**Input data:**
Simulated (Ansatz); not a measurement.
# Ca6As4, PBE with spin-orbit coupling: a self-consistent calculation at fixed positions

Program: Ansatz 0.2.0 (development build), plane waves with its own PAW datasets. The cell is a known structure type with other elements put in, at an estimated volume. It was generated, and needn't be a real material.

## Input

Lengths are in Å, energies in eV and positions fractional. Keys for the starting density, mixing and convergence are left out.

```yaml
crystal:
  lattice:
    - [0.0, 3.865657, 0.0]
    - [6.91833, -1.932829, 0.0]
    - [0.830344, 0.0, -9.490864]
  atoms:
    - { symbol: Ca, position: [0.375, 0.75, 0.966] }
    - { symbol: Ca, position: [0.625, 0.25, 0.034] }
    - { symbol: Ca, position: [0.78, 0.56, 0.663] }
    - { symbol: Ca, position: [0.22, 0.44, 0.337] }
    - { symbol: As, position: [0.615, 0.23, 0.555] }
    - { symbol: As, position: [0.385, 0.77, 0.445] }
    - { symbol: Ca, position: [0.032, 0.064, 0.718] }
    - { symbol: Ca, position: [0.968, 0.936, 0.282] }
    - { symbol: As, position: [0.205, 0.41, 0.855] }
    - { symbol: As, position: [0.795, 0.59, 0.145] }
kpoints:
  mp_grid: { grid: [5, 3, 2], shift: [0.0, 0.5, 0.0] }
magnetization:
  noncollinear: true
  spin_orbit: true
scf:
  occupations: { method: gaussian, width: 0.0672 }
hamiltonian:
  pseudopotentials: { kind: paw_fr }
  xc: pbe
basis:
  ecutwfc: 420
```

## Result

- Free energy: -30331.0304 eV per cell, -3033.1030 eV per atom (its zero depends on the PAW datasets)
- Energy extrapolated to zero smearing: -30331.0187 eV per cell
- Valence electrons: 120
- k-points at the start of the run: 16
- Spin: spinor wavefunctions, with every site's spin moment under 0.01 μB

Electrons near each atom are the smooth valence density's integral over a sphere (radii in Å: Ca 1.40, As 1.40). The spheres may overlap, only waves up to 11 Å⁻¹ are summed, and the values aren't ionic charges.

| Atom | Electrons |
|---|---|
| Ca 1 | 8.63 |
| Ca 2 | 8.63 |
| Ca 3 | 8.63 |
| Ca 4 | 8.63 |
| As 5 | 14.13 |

**Work request:**
What is needed is an exact copy of the lines above, from the one containing "Ca 1 | 8.63 |" through the one containing "Ca 4 | 8.63 |", with nothing added.

**Problem solution:**
| Ca 1 | 8.63 |
| Ca 2 | 8.63 |
| Ca 3 | 8.63 |
| Ca 4 | 8.63 |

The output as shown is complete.